> [WORK REQUEST]:
Using the listing below, retype exactly the lines starting at the one with "VASP | Ansatz |" and ending at the one with "pressure (GPa): -0.1", and include both.

Start of DATA EXTRACT
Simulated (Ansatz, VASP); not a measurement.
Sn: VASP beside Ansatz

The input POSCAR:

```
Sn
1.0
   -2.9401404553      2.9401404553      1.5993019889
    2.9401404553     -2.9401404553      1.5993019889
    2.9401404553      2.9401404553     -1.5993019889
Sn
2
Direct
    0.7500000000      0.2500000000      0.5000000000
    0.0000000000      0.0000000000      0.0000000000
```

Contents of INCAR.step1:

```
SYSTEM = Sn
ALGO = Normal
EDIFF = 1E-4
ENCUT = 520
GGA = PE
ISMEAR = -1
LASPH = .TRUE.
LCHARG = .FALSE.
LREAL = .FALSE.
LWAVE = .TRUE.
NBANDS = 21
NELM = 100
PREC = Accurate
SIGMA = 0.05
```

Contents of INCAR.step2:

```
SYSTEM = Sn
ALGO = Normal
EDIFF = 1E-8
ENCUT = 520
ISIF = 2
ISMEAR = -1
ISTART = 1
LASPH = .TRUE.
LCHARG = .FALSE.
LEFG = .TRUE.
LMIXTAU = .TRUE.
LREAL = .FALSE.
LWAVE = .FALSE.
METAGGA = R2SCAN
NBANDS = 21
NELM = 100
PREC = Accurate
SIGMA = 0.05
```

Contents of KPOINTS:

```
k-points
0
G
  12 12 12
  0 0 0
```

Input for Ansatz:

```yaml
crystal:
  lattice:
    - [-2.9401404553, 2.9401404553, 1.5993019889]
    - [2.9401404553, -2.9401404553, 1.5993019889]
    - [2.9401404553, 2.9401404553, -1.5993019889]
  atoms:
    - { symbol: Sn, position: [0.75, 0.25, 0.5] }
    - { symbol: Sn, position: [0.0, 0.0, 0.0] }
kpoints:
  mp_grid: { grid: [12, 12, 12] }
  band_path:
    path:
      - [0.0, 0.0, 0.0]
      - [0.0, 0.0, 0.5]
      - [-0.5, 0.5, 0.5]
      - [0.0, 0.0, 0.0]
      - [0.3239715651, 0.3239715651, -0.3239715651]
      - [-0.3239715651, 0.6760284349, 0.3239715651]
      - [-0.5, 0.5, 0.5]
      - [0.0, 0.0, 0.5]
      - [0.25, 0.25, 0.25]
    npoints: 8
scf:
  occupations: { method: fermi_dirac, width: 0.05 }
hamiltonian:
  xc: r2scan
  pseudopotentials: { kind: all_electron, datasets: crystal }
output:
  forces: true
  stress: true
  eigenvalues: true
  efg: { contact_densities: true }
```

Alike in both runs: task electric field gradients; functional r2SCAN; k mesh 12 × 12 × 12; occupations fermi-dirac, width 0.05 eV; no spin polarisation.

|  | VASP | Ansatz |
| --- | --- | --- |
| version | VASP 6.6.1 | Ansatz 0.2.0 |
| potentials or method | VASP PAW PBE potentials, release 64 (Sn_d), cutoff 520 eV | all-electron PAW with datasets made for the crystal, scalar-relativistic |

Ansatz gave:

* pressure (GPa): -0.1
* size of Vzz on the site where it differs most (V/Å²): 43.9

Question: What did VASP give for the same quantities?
End of DATA EXTRACT

> [EXERCISE ANSWER]:
|  | VASP | Ansatz |
| --- | --- | --- |
| version | VASP 6.6.1 | Ansatz 0.2.0 |
| potentials or method | VASP PAW PBE potentials, release 64 (Sn_d), cutoff 520 eV | all-electron PAW with datasets made for the crystal, scalar-relativistic |

Ansatz gave:

* pressure (GPa): -0.1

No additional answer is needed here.